▶ [Work task] Go through the data from its first line and retype each line, stopping once the line containing "mesh | 6 × 6 × 4 |" has been retyped.

(Data excerpts begins)
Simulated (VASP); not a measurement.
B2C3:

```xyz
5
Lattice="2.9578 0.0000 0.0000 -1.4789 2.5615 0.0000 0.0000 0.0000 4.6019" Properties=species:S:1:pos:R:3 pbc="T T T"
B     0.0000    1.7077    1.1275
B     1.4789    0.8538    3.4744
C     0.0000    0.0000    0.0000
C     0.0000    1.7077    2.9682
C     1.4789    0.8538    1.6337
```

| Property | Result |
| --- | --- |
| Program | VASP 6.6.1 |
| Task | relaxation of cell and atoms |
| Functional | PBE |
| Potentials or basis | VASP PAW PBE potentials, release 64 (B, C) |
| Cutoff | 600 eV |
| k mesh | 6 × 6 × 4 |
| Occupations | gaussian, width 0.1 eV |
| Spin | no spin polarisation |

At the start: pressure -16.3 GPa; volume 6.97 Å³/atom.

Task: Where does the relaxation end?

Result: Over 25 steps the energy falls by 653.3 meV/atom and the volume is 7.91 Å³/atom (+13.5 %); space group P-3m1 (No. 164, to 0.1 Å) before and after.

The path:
(Data excerpts ends)

▶ [Answer section]
Simulated (VASP); not a measurement.
B2C3:

```xyz
5
Lattice="2.9578 0.0000 0.0000 -1.4789 2.5615 0.0000 0.0000 0.0000 4.6019" Properties=species:S:1:pos:R:3 pbc="T T T"
B     0.0000    1.7077    1.1275
B     1.4789    0.8538    3.4744
C     0.0000    0.0000    0.0000
C     0.0000    1.7077    2.9682
C     1.4789    0.8538    1.6337
```

| Property | Result |
| --- | --- |
| Program | VASP 6.6.1 |
| Task | relaxation of cell and atoms |
| Functional | PBE |
| Potentials or basis | VASP PAW PBE potentials, release 64 (B, C) |
| Cutoff | 600 eV |
| k mesh | 6 × 6 × 4 |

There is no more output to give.